▶ _Provided material_

===============

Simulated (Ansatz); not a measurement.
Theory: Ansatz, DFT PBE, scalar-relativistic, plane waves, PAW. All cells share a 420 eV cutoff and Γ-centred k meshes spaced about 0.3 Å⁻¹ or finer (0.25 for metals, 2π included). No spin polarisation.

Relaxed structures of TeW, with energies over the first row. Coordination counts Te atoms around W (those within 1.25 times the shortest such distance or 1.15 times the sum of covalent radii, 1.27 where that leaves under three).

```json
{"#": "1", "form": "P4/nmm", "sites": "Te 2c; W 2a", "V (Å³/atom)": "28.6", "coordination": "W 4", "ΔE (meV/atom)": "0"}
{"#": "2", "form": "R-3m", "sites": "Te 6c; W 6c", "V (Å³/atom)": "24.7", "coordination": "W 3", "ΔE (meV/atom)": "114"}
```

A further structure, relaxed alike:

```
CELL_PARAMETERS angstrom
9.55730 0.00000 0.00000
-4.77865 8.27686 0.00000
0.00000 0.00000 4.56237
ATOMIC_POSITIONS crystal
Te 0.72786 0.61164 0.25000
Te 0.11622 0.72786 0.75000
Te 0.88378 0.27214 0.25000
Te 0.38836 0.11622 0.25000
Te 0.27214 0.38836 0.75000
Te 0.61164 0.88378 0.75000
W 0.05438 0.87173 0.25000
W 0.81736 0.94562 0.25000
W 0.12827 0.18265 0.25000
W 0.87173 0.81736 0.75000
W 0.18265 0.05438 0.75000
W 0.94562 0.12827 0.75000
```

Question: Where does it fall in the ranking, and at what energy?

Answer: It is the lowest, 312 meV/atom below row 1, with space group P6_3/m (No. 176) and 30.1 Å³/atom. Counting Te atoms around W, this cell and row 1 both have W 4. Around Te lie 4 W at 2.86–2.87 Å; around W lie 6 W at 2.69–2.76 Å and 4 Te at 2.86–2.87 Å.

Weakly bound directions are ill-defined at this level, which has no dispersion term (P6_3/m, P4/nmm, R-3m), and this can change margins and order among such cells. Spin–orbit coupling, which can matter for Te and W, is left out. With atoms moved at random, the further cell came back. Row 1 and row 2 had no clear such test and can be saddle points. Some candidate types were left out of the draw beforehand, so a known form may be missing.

===============

▶ _Required action_
Set down exactly the lines above that run from the start of the listing to the line with "Theory: Ansatz, DFT". Leave out every later line.

▶ _Task response_
Simulated (Ansatz); not a measurement.
Theory: Ansatz, DFT PBE, scalar-relativistic, plane waves, PAW. All cells share a 420 eV cutoff and Γ-centred k meshes spaced about 0.3 Å⁻¹ or finer (0.25 for metals, 2π included). No spin polarisation.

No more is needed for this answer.